'''

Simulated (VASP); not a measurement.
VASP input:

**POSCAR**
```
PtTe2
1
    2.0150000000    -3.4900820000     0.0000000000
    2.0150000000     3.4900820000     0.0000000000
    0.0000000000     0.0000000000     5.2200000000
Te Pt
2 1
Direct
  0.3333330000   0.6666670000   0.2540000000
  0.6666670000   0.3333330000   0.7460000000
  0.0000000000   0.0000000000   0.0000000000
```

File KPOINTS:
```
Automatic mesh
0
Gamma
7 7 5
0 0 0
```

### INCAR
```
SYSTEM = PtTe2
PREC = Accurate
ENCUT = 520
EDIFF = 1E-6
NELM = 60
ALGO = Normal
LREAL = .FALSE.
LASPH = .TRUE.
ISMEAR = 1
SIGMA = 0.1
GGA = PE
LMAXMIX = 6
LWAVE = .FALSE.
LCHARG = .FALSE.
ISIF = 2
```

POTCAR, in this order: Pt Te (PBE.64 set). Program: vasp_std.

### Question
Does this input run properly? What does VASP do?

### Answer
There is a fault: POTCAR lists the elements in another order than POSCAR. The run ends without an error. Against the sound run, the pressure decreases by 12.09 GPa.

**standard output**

'''

WORK INSTRUCTION:
What you should do is return the records above exactly, leaving nothing out.

ANSWER BOX:
Simulated (VASP); not a measurement.
VASP input:

**POSCAR**
```
PtTe2
1
    2.0150000000    -3.4900820000     0.0000000000
    2.0150000000     3.4900820000     0.0000000000
    0.0000000000     0.0000000000     5.2200000000
Te Pt
2 1
Direct
  0.3333330000   0.6666670000   0.2540000000
  0.6666670000   0.3333330000   0.7460000000
  0.0000000000   0.0000000000   0.0000000000
```

File KPOINTS:
```
Automatic mesh
0
Gamma
7 7 5
0 0 0
```

### INCAR
```
SYSTEM = PtTe2
PREC = Accurate
ENCUT = 520
EDIFF = 1E-6
NELM = 60
ALGO = Normal
LREAL = .FALSE.
LASPH = .TRUE.
ISMEAR = 1
SIGMA = 0.1
GGA = PE
LMAXMIX = 6
LWAVE = .FALSE.
LCHARG = .FALSE.
ISIF = 2
```

POTCAR, in this order: Pt Te (PBE.64 set). Program: vasp_std.

### Question
Does this input run properly? What does VASP do?

### Answer
There is a fault: POTCAR lists the elements in another order than POSCAR. The run ends without an error. Against the sound run, the pressure decreases by 12.09 GPa.

**standard output**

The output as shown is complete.